- _Task item_
Transcribe the data exactly, stopping after the "below the next." line.

- _Data supplied_
______________________________

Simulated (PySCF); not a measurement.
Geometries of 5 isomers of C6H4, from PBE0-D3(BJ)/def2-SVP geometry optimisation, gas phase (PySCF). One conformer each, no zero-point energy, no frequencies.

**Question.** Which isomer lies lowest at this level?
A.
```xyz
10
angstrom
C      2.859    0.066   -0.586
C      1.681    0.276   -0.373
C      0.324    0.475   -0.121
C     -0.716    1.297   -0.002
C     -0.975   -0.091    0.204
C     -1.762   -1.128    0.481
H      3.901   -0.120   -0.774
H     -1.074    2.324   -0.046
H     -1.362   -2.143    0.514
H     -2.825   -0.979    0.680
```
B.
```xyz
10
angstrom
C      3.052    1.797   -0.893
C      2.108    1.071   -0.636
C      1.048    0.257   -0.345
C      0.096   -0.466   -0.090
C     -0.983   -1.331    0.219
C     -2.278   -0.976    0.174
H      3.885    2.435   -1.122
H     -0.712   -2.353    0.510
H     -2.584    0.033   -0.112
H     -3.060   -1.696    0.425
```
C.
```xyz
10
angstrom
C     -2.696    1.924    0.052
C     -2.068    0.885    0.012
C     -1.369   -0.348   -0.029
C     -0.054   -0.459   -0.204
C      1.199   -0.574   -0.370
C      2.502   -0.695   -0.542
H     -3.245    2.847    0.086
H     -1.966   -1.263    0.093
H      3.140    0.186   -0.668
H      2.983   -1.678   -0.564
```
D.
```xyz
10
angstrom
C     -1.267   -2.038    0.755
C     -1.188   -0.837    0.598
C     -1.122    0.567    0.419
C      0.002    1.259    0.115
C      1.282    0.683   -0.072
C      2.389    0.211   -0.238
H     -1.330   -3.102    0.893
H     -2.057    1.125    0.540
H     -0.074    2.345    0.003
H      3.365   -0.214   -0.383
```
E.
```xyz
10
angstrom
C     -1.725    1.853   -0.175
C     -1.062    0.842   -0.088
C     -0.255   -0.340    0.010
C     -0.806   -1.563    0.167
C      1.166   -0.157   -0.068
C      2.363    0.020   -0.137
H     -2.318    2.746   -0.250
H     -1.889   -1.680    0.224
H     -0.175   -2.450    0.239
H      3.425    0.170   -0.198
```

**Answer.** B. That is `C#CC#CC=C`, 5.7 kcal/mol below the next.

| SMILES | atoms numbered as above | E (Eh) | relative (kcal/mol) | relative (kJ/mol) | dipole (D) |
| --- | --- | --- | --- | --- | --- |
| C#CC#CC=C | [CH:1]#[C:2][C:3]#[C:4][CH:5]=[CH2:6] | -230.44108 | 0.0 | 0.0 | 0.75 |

______________________________

- _Response_
Simulated (PySCF); not a measurement.
Geometries of 5 isomers of C6H4, from PBE0-D3(BJ)/def2-SVP geometry optimisation, gas phase (PySCF). One conformer each, no zero-point energy, no frequencies.

**Question.** Which isomer lies lowest at this level?
A.
```xyz
10
angstrom
C      2.859    0.066   -0.586
C      1.681    0.276   -0.373
C      0.324    0.475   -0.121
C     -0.716    1.297   -0.002
C     -0.975   -0.091    0.204
C     -1.762   -1.128    0.481
H      3.901   -0.120   -0.774
H     -1.074    2.324   -0.046
H     -1.362   -2.143    0.514
H     -2.825   -0.979    0.680
```
B.
```xyz
10
angstrom
C      3.052    1.797   -0.893
C      2.108    1.071   -0.636
C      1.048    0.257   -0.345
C      0.096   -0.466   -0.090
C     -0.983   -1.331    0.219
C     -2.278   -0.976    0.174
H      3.885    2.435   -1.122
H     -0.712   -2.353    0.510
H     -2.584    0.033   -0.112
H     -3.060   -1.696    0.425
```
C.
```xyz
10
angstrom
C     -2.696    1.924    0.052
C     -2.068    0.885    0.012
C     -1.369   -0.348   -0.029
C     -0.054   -0.459   -0.204
C      1.199   -0.574   -0.370
C      2.502   -0.695   -0.542
H     -3.245    2.847    0.086
H     -1.966   -1.263    0.093
H      3.140    0.186   -0.668
H      2.983   -1.678   -0.564
```
D.
```xyz
10
angstrom
C     -1.267   -2.038    0.755
C     -1.188   -0.837    0.598
C     -1.122    0.567    0.419
C      0.002    1.259    0.115
C      1.282    0.683   -0.072
C      2.389    0.211   -0.238
H     -1.330   -3.102    0.893
H     -2.057    1.125    0.540
H     -0.074    2.345    0.003
H      3.365   -0.214   -0.383
```
E.
```xyz
10
angstrom
C     -1.725    1.853   -0.175
C     -1.062    0.842   -0.088
C     -0.255   -0.340    0.010
C     -0.806   -1.563    0.167
C      1.166   -0.157   -0.068
C      2.363    0.020   -0.137
H     -2.318    2.746   -0.250
H     -1.889   -1.680    0.224
H     -0.175   -2.450    0.239
H      3.425    0.170   -0.198
```

**Answer.** B. That is `C#CC#CC=C`, 5.7 kcal/mol below the next.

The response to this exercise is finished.